> _BRIEF_
Start with the first line of the records below. Output each line exactly, ending with the one that contains "Levels and vacuum".

> _LISTED ENTRIES_
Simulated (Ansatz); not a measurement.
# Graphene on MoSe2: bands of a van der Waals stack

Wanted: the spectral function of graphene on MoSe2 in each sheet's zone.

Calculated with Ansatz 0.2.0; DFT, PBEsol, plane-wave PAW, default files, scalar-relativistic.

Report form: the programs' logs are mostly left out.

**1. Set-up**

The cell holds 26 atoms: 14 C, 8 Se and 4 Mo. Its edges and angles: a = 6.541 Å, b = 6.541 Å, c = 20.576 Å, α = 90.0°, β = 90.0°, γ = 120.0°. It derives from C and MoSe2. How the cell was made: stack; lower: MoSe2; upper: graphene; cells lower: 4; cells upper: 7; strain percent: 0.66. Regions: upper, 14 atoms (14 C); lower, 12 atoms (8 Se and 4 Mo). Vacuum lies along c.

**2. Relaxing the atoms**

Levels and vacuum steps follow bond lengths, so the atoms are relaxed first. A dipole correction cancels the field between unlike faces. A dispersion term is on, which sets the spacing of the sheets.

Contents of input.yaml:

> _TASK RESULT_
Simulated (Ansatz); not a measurement.
# Graphene on MoSe2: bands of a van der Waals stack

Wanted: the spectral function of graphene on MoSe2 in each sheet's zone.

Calculated with Ansatz 0.2.0; DFT, PBEsol, plane-wave PAW, default files, scalar-relativistic.

Report form: the programs' logs are mostly left out.

**1. Set-up**

The cell holds 26 atoms: 14 C, 8 Se and 4 Mo. Its edges and angles: a = 6.541 Å, b = 6.541 Å, c = 20.576 Å, α = 90.0°, β = 90.0°, γ = 120.0°. It derives from C and MoSe2. How the cell was made: stack; lower: MoSe2; upper: graphene; cells lower: 4; cells upper: 7; strain percent: 0.66. Regions: upper, 14 atoms (14 C); lower, 12 atoms (8 Se and 4 Mo). Vacuum lies along c.

**2. Relaxing the atoms**

Levels and vacuum steps follow bond lengths, so the atoms are relaxed first. A dipole correction cancels the field between unlike faces. A dispersion term is on, which sets the spacing of the sheets.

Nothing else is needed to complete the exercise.